### WORK ORDER
Beginning with the line below that contains "pressure in GPa." and ending with the line that contains "At V = 9.9033, where", copy every line exactly. Copy nothing else.

==================================================

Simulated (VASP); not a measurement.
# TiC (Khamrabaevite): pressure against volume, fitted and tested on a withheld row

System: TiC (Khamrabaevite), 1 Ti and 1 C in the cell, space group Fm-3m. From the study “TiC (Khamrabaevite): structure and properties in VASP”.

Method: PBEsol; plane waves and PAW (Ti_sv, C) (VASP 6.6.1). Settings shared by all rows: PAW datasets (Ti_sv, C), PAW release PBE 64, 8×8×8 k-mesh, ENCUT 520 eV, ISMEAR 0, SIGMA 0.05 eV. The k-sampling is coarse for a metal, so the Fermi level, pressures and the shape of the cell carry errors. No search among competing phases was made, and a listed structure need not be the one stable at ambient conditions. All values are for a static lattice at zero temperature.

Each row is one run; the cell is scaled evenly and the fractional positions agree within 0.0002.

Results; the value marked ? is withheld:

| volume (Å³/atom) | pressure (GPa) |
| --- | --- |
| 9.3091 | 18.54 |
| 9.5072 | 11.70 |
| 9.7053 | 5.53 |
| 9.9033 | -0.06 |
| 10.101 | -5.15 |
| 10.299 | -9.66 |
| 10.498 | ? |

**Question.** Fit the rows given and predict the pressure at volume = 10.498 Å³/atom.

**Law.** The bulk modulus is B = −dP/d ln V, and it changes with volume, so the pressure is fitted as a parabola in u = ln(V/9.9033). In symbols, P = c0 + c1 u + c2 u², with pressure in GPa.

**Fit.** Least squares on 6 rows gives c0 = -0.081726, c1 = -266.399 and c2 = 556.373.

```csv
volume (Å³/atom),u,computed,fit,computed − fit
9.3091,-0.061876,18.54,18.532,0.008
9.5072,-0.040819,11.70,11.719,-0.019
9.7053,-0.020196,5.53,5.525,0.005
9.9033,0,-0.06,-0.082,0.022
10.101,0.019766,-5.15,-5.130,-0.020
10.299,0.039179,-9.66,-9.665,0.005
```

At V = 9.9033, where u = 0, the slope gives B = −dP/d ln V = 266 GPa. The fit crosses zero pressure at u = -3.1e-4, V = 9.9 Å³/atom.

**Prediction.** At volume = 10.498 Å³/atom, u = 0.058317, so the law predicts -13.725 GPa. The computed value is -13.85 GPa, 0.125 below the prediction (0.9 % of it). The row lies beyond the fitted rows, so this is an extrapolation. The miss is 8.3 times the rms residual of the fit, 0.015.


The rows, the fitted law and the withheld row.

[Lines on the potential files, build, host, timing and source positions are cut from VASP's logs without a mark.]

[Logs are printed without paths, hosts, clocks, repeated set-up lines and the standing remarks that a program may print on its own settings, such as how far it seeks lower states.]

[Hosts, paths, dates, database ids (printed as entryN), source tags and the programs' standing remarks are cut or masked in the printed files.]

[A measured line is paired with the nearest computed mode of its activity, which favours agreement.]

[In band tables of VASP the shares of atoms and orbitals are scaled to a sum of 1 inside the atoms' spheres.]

==================================================

### YOUR RESPONSE
**Law.** The bulk modulus is B = −dP/d ln V, and it changes with volume, so the pressure is fitted as a parabola in u = ln(V/9.9033). In symbols, P = c0 + c1 u + c2 u², with pressure in GPa.

**Fit.** Least squares on 6 rows gives c0 = -0.081726, c1 = -266.399 and c2 = 556.373.

```csv
volume (Å³/atom),u,computed,fit,computed − fit
9.3091,-0.061876,18.54,18.532,0.008
9.5072,-0.040819,11.70,11.719,-0.019
9.7053,-0.020196,5.53,5.525,0.005
9.9033,0,-0.06,-0.082,0.022
10.101,0.019766,-5.15,-5.130,-0.020
10.299,0.039179,-9.66,-9.665,0.005
```

At V = 9.9033, where u = 0, the slope gives B = −dP/d ln V = 266 GPa. The fit crosses zero pressure at u = -3.1e-4, V = 9.9 Å³/atom.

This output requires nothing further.